*Dataset excerpts*:
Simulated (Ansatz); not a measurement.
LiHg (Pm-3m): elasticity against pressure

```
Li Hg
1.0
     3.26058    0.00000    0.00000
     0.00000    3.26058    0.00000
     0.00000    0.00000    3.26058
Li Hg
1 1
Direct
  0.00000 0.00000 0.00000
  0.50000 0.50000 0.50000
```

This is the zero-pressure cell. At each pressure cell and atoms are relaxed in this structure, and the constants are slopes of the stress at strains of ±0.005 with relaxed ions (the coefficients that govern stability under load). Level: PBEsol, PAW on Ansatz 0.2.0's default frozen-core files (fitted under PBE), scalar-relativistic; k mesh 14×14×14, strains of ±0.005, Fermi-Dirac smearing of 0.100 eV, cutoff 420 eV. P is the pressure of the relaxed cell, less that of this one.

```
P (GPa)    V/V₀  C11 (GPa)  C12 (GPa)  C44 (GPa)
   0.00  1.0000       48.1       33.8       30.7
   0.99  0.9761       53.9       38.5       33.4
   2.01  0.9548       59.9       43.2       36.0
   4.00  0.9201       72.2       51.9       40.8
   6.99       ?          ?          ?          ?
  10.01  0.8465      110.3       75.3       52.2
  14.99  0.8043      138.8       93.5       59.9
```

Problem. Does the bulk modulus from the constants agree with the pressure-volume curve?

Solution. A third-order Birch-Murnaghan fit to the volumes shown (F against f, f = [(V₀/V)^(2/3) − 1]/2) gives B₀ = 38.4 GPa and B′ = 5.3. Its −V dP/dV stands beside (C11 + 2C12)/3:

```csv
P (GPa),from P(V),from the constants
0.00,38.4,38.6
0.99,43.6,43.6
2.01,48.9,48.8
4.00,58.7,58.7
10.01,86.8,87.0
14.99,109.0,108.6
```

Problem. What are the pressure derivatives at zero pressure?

*Activity*:
Both the first line of the data above and the line with "Problem. Does the" must be included; please return exactly those lines and the ones between them.

*Problem solution*:
Simulated (Ansatz); not a measurement.
LiHg (Pm-3m): elasticity against pressure

```
Li Hg
1.0
     3.26058    0.00000    0.00000
     0.00000    3.26058    0.00000
     0.00000    0.00000    3.26058
Li Hg
1 1
Direct
  0.00000 0.00000 0.00000
  0.50000 0.50000 0.50000
```

This is the zero-pressure cell. At each pressure cell and atoms are relaxed in this structure, and the constants are slopes of the stress at strains of ±0.005 with relaxed ions (the coefficients that govern stability under load). Level: PBEsol, PAW on Ansatz 0.2.0's default frozen-core files (fitted under PBE), scalar-relativistic; k mesh 14×14×14, strains of ±0.005, Fermi-Dirac smearing of 0.100 eV, cutoff 420 eV. P is the pressure of the relaxed cell, less that of this one.

```
P (GPa)    V/V₀  C11 (GPa)  C12 (GPa)  C44 (GPa)
   0.00  1.0000       48.1       33.8       30.7
   0.99  0.9761       53.9       38.5       33.4
   2.01  0.9548       59.9       43.2       36.0
   4.00  0.9201       72.2       51.9       40.8
   6.99       ?          ?          ?          ?
  10.01  0.8465      110.3       75.3       52.2
  14.99  0.8043      138.8       93.5       59.9
```

Problem. Does the bulk modulus from the constants agree with the pressure-volume curve?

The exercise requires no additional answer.